In the entries below, find the line with "mesh | 5 × 4 × 1 |" and print exactly every line from there up to and including the line with "Question: Estimate the wall time of this run.", with no other lines.

________________________

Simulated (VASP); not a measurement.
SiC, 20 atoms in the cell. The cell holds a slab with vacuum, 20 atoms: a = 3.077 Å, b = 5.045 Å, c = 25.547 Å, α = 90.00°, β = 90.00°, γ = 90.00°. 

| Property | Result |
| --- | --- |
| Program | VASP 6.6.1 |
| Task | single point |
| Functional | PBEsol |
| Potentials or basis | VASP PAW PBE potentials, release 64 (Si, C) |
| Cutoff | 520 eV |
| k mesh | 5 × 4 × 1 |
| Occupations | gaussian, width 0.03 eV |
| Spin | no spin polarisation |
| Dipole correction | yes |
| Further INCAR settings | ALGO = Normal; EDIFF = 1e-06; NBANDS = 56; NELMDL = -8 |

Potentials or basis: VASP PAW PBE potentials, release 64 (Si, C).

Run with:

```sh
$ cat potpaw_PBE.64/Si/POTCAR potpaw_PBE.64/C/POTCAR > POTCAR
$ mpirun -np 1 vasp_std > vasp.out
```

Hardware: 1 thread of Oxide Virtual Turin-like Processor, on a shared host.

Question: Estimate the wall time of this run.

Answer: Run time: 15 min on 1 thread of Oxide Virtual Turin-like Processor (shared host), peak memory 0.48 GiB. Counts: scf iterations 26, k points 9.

________________________

* _Task solution_
| k mesh | 5 × 4 × 1 |
| Occupations | gaussian, width 0.03 eV |
| Spin | no spin polarisation |
| Dipole correction | yes |
| Further INCAR settings | ALGO = Normal; EDIFF = 1e-06; NBANDS = 56; NELMDL = -8 |

Potentials or basis: VASP PAW PBE potentials, release 64 (Si, C).

Run with:

```sh
$ cat potpaw_PBE.64/Si/POTCAR potpaw_PBE.64/C/POTCAR > POTCAR
$ mpirun -np 1 vasp_std > vasp.out
```

Hardware: 1 thread of Oxide Virtual Turin-like Processor, on a shared host.

Question: Estimate the wall time of this run.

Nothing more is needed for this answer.